= Beginning of Section =

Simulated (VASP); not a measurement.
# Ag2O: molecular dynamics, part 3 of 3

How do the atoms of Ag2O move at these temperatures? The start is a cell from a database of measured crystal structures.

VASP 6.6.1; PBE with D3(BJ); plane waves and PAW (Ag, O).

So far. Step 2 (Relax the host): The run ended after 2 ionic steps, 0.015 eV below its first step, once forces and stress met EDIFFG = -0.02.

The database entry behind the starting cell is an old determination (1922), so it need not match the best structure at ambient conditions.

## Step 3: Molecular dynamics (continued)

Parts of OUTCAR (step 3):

= End of Section =

**WORK ITEM**
Output, please, only the lines running from the start of the entries through the line that contains "## Step 3: Molecular dynamics (continued)", including both of those lines.

**YOUR RESPONSE**
Simulated (VASP); not a measurement.
# Ag2O: molecular dynamics, part 3 of 3

How do the atoms of Ag2O move at these temperatures? The start is a cell from a database of measured crystal structures.

VASP 6.6.1; PBE with D3(BJ); plane waves and PAW (Ag, O).

So far. Step 2 (Relax the host): The run ended after 2 ionic steps, 0.015 eV below its first step, once forces and stress met EDIFFG = -0.02.

The database entry behind the starting cell is an old determination (1922), so it need not match the best structure at ambient conditions.

## Step 3: Molecular dynamics (continued)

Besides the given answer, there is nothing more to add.